- **DATASET RECORDS**:
:::::

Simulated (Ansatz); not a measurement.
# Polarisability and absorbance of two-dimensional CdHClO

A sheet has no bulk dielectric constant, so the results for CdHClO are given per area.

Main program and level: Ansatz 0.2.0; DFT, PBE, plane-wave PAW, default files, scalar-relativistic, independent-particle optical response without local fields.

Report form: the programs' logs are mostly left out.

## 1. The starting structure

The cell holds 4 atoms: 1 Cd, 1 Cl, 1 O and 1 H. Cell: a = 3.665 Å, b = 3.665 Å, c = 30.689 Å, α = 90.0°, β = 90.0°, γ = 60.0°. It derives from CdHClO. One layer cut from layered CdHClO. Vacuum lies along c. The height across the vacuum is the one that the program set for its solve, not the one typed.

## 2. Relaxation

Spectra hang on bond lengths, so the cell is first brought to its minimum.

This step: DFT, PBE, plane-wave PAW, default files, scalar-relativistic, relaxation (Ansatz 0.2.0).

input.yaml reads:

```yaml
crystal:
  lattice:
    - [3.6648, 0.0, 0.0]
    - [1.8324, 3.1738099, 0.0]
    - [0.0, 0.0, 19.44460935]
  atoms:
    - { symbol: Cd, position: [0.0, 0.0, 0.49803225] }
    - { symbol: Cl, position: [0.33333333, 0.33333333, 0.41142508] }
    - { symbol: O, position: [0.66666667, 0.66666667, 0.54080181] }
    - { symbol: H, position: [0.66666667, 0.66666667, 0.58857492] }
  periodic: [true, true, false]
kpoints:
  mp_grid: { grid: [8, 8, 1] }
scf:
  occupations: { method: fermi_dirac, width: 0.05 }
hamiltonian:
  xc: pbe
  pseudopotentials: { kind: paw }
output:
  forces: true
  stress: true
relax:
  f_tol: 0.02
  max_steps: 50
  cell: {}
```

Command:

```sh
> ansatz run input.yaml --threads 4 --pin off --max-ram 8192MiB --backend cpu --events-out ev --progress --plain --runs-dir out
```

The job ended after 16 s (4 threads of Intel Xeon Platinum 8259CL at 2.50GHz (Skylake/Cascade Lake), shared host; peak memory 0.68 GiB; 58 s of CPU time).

:::::

- **ACTION ITEM**: Begin with the first line of the listing above and write out each line exactly, ending with the line that contains "A sheet has".

- **EXERCISE RESULT**:
Simulated (Ansatz); not a measurement.
# Polarisability and absorbance of two-dimensional CdHClO

A sheet has no bulk dielectric constant, so the results for CdHClO are given per area.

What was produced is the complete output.